--

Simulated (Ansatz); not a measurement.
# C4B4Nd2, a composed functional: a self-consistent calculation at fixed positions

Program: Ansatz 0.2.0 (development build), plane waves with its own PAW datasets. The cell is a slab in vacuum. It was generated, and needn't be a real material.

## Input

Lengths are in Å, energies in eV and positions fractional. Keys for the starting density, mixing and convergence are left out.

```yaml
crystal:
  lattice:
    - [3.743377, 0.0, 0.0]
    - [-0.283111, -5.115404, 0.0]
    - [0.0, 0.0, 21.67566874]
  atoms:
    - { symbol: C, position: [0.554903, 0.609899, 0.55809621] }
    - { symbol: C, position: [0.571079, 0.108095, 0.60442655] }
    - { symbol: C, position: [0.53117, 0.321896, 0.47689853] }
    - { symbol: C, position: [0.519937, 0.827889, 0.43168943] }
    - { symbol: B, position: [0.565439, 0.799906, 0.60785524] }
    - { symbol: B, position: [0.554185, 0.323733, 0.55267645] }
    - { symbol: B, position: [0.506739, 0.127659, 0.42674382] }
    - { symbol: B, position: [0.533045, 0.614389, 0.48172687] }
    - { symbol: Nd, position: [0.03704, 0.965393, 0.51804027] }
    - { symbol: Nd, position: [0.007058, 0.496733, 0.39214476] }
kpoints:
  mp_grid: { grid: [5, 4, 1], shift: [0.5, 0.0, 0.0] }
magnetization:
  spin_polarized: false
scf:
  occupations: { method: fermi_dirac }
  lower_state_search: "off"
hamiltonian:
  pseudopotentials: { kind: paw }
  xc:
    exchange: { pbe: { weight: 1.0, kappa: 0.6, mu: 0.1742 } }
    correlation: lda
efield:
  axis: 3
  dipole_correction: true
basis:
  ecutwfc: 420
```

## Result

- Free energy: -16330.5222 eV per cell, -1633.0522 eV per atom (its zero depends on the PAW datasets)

--

Print exactly the lines from the beginning of the entries through the line with "Program: Ansatz 0.2.0". Output nothing more.

Simulated (Ansatz); not a measurement.
# C4B4Nd2, a composed functional: a self-consistent calculation at fixed positions

Program: Ansatz 0.2.0 (development build), plane waves with its own PAW datasets. The cell is a slab in vacuum. It was generated, and needn't be a real material.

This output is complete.